(Data records):
▼
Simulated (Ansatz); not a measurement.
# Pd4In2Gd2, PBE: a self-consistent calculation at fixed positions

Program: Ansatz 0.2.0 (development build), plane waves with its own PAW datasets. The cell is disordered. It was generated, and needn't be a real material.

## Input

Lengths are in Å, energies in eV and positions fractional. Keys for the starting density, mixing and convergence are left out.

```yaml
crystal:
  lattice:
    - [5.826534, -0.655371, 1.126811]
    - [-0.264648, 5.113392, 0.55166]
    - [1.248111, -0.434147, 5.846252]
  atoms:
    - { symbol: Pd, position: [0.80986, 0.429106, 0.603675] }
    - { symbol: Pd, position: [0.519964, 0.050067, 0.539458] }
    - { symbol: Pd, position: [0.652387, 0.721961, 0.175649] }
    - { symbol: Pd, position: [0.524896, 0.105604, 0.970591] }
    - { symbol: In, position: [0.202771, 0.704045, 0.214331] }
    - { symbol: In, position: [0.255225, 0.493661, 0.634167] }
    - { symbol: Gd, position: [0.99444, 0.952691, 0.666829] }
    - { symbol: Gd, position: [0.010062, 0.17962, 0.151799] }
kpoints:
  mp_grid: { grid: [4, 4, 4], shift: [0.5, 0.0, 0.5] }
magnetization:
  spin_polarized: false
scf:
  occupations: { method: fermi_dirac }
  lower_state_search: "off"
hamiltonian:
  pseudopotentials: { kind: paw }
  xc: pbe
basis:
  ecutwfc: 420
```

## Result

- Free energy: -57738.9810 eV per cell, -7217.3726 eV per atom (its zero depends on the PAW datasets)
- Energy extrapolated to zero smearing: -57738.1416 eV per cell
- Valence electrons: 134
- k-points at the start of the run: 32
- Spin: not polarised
▲

(Work task): In the entries above, one line contains "- Free energy: -57738.9810" and another contains "- k-points at the start of the run: 32". Reproduce exactly those two lines and the lines between them, nothing else.

(Task response):
- Free energy: -57738.9810 eV per cell, -7217.3726 eV per atom (its zero depends on the PAW datasets)
- Energy extrapolated to zero smearing: -57738.1416 eV per cell
- Valence electrons: 134
- k-points at the start of the run: 32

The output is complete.